* **DATASET EXCERPTS**
..............................

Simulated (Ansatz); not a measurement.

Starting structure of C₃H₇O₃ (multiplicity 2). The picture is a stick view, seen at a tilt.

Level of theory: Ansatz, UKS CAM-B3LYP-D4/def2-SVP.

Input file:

..............................

* **WORK ORDER**
Above are the records; please copy exactly their first line and each line after it through the line containing "Level of theory: Ansatz, UKS", and no line after that.

* **ANSWER SECTION**
Simulated (Ansatz); not a measurement.

Starting structure of C₃H₇O₃ (multiplicity 2). The picture is a stick view, seen at a tilt.

Level of theory: Ansatz, UKS CAM-B3LYP-D4/def2-SVP.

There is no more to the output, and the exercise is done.